*** Supplied information

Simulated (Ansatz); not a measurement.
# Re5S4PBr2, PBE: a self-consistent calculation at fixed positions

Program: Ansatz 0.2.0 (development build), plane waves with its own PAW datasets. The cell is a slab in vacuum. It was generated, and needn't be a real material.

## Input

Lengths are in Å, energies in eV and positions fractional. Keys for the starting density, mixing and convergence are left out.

******

Action item
Give back each entry above precisely as it was written.

Answer space
Simulated (Ansatz); not a measurement.
# Re5S4PBr2, PBE: a self-consistent calculation at fixed positions

Program: Ansatz 0.2.0 (development build), plane waves with its own PAW datasets. The cell is a slab in vacuum. It was generated, and needn't be a real material.

## Input

Lengths are in Å, energies in eV and positions fractional. Keys for the starting density, mixing and convergence are left out.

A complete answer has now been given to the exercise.